WORK INSTRUCTION: Copy out the records so that each line matches the original.

━━━ DATA SECTION
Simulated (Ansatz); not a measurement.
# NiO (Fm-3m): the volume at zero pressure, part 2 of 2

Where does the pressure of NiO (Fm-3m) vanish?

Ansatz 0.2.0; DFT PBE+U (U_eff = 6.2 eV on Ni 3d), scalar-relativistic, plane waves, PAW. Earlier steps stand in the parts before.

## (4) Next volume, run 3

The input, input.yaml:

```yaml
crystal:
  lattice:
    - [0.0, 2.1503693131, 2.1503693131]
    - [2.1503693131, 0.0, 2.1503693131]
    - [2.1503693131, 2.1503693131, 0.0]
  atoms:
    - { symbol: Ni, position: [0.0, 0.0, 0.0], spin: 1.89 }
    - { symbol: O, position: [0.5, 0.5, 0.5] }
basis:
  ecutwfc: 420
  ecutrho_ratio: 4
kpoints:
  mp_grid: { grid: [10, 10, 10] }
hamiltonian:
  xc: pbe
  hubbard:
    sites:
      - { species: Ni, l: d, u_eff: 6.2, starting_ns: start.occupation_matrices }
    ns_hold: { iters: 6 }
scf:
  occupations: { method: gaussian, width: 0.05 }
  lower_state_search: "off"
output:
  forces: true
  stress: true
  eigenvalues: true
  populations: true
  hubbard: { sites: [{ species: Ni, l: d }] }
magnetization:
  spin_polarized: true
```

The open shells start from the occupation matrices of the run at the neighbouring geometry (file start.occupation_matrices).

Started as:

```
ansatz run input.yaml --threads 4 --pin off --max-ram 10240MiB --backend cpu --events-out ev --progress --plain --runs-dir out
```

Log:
━━━━━━

EXERCISE OUTPUT:
Simulated (Ansatz); not a measurement.
# NiO (Fm-3m): the volume at zero pressure, part 2 of 2

Where does the pressure of NiO (Fm-3m) vanish?

Ansatz 0.2.0; DFT PBE+U (U_eff = 6.2 eV on Ni 3d), scalar-relativistic, plane waves, PAW. Earlier steps stand in the parts before.

## (4) Next volume, run 3

The input, input.yaml:

```yaml
crystal:
  lattice:
    - [0.0, 2.1503693131, 2.1503693131]
    - [2.1503693131, 0.0, 2.1503693131]
    - [2.1503693131, 2.1503693131, 0.0]
  atoms:
    - { symbol: Ni, position: [0.0, 0.0, 0.0], spin: 1.89 }
    - { symbol: O, position: [0.5, 0.5, 0.5] }
basis:
  ecutwfc: 420
  ecutrho_ratio: 4
kpoints:
  mp_grid: { grid: [10, 10, 10] }
hamiltonian:
  xc: pbe
  hubbard:
    sites:
      - { species: Ni, l: d, u_eff: 6.2, starting_ns: start.occupation_matrices }
    ns_hold: { iters: 6 }
scf:
  occupations: { method: gaussian, width: 0.05 }
  lower_state_search: "off"
output:
  forces: true
  stress: true
  eigenvalues: true
  populations: true
  hubbard: { sites: [{ species: Ni, l: d }] }
magnetization:
  spin_polarized: true
```

The open shells start from the occupation matrices of the run at the neighbouring geometry (file start.occupation_matrices).

Started as:

```
ansatz run input.yaml --threads 4 --pin off --max-ram 10240MiB --backend cpu --events-out ev --progress --plain --runs-dir out
```

Log:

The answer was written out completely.